*WORK ORDER*
For the records below, output each line exactly as it appears, from the first through the line with "built by hand)**".

STUDY MATERIAL: Begin
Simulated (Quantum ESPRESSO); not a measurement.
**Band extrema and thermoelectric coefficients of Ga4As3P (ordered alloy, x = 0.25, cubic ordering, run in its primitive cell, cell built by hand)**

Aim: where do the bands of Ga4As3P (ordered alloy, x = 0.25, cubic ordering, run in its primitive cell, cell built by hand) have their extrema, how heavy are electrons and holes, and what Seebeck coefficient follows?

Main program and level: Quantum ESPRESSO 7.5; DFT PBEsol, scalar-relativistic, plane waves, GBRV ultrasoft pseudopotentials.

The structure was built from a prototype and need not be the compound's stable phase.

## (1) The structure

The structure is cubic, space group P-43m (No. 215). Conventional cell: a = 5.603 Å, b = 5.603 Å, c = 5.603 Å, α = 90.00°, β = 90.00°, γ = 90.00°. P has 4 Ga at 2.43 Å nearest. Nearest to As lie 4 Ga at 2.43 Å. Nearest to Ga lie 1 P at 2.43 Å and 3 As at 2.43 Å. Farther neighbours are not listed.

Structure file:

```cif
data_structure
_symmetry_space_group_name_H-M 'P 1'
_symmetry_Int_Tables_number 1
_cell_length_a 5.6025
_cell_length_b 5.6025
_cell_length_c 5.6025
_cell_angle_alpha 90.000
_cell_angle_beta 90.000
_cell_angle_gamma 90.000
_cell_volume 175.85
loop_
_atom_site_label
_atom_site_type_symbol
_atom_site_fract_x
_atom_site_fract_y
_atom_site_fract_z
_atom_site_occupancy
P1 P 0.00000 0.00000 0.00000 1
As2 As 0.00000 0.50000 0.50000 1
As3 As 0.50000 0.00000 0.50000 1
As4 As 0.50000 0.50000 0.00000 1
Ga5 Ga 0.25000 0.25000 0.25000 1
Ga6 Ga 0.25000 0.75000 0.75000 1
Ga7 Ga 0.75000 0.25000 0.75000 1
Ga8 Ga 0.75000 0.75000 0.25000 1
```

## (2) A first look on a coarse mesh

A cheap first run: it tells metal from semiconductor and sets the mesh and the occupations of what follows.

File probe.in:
STUDY MATERIAL: End

*YOUR RESPONSE*
Simulated (Quantum ESPRESSO); not a measurement.
**Band extrema and thermoelectric coefficients of Ga4As3P (ordered alloy, x = 0.25, cubic ordering, run in its primitive cell, cell built by hand)**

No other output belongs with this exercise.